● ● ● ● ● ● ●
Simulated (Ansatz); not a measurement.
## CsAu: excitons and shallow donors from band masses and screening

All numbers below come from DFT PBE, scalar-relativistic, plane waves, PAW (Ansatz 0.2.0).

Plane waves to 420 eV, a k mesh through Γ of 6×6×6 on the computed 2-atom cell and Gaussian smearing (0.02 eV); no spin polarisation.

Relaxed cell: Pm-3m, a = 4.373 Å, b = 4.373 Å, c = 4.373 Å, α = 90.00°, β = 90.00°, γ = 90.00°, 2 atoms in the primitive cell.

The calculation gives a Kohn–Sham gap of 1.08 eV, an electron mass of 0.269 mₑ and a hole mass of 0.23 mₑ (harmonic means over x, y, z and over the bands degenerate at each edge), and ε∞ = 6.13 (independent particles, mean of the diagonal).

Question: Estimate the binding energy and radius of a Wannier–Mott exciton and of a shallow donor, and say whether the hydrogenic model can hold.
● ● ● ● ● ● ●

- **ASSIGNMENT**: Transcribe every line of the data, exactly as it stands.

- **RESULT**:
Simulated (Ansatz); not a measurement.
## CsAu: excitons and shallow donors from band masses and screening

All numbers below come from DFT PBE, scalar-relativistic, plane waves, PAW (Ansatz 0.2.0).

Plane waves to 420 eV, a k mesh through Γ of 6×6×6 on the computed 2-atom cell and Gaussian smearing (0.02 eV); no spin polarisation.

Relaxed cell: Pm-3m, a = 4.373 Å, b = 4.373 Å, c = 4.373 Å, α = 90.00°, β = 90.00°, γ = 90.00°, 2 atoms in the primitive cell.

The calculation gives a Kohn–Sham gap of 1.08 eV, an electron mass of 0.269 mₑ and a hole mass of 0.23 mₑ (harmonic means over x, y, z and over the bands degenerate at each edge), and ε∞ = 6.13 (independent particles, mean of the diagonal).

Question: Estimate the binding energy and radius of a Wannier–Mott exciton and of a shallow donor, and say whether the hydrogenic model can hold.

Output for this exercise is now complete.